#### [ACTIVITY]
Among the entries below, find the line with "Result: No instability", then quote it and each following line up to and including the line with "(×2), 330, 350 |", and nothing else.

++++ DATASET ENTRIES ++++

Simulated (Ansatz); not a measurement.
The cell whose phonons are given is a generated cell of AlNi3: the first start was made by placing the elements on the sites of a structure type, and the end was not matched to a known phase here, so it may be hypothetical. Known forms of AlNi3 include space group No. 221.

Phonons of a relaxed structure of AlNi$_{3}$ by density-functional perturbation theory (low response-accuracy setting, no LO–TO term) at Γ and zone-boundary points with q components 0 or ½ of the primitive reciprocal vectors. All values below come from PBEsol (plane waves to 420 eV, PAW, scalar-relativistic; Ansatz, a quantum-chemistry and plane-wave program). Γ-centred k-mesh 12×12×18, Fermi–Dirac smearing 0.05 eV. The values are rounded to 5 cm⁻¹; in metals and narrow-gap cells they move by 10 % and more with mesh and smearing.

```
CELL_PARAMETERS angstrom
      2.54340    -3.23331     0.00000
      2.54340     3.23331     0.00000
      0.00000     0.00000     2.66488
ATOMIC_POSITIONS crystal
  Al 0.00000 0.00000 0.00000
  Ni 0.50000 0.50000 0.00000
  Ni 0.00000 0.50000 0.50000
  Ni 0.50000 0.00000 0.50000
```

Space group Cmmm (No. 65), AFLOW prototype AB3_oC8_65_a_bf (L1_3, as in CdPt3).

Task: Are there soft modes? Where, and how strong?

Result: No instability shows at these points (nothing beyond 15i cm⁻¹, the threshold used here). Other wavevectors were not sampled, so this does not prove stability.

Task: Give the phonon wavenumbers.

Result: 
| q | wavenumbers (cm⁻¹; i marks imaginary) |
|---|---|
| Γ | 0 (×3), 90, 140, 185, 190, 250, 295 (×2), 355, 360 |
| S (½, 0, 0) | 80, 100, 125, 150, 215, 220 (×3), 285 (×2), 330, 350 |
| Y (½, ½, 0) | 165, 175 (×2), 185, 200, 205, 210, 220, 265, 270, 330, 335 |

++++

#### [RESPONSE BOX]
Result: No instability shows at these points (nothing beyond 15i cm⁻¹, the threshold used here). Other wavevectors were not sampled, so this does not prove stability.

Task: Give the phonon wavenumbers.

Result: 
| q | wavenumbers (cm⁻¹; i marks imaginary) |
|---|---|
| Γ | 0 (×3), 90, 140, 185, 190, 250, 295 (×2), 355, 360 |
| S (½, 0, 0) | 80, 100, 125, 150, 215, 220 (×3), 285 (×2), 330, 350 |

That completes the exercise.